Emit an exact copy of the lines running from the start of the records to the line containing "It starts from", both included.

═════ Extracted entries

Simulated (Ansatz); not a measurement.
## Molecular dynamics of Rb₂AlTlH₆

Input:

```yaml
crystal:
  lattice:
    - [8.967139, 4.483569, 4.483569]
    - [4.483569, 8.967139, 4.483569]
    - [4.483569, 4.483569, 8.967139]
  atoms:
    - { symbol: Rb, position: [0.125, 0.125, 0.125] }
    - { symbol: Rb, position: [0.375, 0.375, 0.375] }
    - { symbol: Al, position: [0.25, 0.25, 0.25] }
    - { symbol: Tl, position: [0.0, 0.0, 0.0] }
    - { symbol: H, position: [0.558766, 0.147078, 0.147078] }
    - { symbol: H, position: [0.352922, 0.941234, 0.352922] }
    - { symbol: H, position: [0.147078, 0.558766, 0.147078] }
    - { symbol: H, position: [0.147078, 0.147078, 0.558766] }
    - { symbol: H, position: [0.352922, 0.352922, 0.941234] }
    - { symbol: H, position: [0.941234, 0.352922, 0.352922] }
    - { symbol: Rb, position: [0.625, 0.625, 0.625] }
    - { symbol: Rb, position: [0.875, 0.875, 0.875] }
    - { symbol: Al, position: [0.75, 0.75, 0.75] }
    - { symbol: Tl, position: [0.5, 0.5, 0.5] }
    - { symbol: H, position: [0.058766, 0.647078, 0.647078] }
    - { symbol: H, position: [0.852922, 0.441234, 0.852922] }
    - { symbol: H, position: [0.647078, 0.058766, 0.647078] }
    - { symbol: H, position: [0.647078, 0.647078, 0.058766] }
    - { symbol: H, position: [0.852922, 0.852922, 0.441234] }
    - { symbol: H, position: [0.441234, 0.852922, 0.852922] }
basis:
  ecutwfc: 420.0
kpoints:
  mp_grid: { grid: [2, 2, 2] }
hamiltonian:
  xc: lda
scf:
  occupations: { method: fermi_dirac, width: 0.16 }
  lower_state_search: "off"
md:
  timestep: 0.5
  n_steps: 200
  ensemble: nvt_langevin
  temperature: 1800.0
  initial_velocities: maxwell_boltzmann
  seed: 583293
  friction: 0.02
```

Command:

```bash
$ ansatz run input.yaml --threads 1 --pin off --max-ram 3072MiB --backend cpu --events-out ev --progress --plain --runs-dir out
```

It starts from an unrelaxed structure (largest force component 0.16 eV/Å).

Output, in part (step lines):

══════════

[Solution]:
Simulated (Ansatz); not a measurement.
## Molecular dynamics of Rb₂AlTlH₆

Input:

```yaml
crystal:
  lattice:
    - [8.967139, 4.483569, 4.483569]
    - [4.483569, 8.967139, 4.483569]
    - [4.483569, 4.483569, 8.967139]
  atoms:
    - { symbol: Rb, position: [0.125, 0.125, 0.125] }
    - { symbol: Rb, position: [0.375, 0.375, 0.375] }
    - { symbol: Al, position: [0.25, 0.25, 0.25] }
    - { symbol: Tl, position: [0.0, 0.0, 0.0] }
    - { symbol: H, position: [0.558766, 0.147078, 0.147078] }
    - { symbol: H, position: [0.352922, 0.941234, 0.352922] }
    - { symbol: H, position: [0.147078, 0.558766, 0.147078] }
    - { symbol: H, position: [0.147078, 0.147078, 0.558766] }
    - { symbol: H, position: [0.352922, 0.352922, 0.941234] }
    - { symbol: H, position: [0.941234, 0.352922, 0.352922] }
    - { symbol: Rb, position: [0.625, 0.625, 0.625] }
    - { symbol: Rb, position: [0.875, 0.875, 0.875] }
    - { symbol: Al, position: [0.75, 0.75, 0.75] }
    - { symbol: Tl, position: [0.5, 0.5, 0.5] }
    - { symbol: H, position: [0.058766, 0.647078, 0.647078] }
    - { symbol: H, position: [0.852922, 0.441234, 0.852922] }
    - { symbol: H, position: [0.647078, 0.058766, 0.647078] }
    - { symbol: H, position: [0.647078, 0.647078, 0.058766] }
    - { symbol: H, position: [0.852922, 0.852922, 0.441234] }
    - { symbol: H, position: [0.441234, 0.852922, 0.852922] }
basis:
  ecutwfc: 420.0
kpoints:
  mp_grid: { grid: [2, 2, 2] }
hamiltonian:
  xc: lda
scf:
  occupations: { method: fermi_dirac, width: 0.16 }
  lower_state_search: "off"
md:
  timestep: 0.5
  n_steps: 200
  ensemble: nvt_langevin
  temperature: 1800.0
  initial_velocities: maxwell_boltzmann
  seed: 583293
  friction: 0.02
```

Command:

```bash
$ ansatz run input.yaml --threads 1 --pin off --max-ram 3072MiB --backend cpu --events-out ev --progress --plain --runs-dir out
```

It starts from an unrelaxed structure (largest force component 0.16 eV/Å).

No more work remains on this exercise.